## Dataset extract
★ ★ ★ ★ ★ ★ ★

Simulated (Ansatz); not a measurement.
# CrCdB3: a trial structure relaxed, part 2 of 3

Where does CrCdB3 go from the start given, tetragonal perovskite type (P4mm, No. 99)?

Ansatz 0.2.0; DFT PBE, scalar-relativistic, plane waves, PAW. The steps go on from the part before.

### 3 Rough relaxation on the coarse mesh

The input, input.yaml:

★ ★ ★ ★ ★ ★ ★

## Work request
Would you please copy, word for word, everything above from the line containing "Ansatz 0.2.0; DFT" down to the line containing "### 3 Rough relaxation on the coarse mesh", those two lines included?

## Exercise result
Ansatz 0.2.0; DFT PBE, scalar-relativistic, plane waves, PAW. The steps go on from the part before.

### 3 Rough relaxation on the coarse mesh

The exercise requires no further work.